### Work order:
Print the listing in full, keeping every line exactly as it is.

-------------------------

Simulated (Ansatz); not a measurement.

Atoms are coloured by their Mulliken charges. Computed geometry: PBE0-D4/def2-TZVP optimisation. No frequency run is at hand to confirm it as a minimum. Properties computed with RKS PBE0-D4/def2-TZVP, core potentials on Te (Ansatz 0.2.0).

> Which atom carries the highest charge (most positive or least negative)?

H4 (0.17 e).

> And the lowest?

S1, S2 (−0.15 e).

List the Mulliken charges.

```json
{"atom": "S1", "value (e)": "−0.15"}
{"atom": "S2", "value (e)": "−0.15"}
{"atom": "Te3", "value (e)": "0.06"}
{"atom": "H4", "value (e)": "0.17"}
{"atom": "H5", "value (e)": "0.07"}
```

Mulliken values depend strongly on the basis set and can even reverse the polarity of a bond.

-------------------------

### Response:
Simulated (Ansatz); not a measurement.

Atoms are coloured by their Mulliken charges. Computed geometry: PBE0-D4/def2-TZVP optimisation. No frequency run is at hand to confirm it as a minimum. Properties computed with RKS PBE0-D4/def2-TZVP, core potentials on Te (Ansatz 0.2.0).

> Which atom carries the highest charge (most positive or least negative)?

H4 (0.17 e).

> And the lowest?

S1, S2 (−0.15 e).

List the Mulliken charges.

```json
{"atom": "S1", "value (e)": "−0.15"}
{"atom": "S2", "value (e)": "−0.15"}
{"atom": "Te3", "value (e)": "0.06"}
{"atom": "H4", "value (e)": "0.17"}
{"atom": "H5", "value (e)": "0.07"}
```

Mulliken values depend strongly on the basis set and can even reverse the polarity of a bond.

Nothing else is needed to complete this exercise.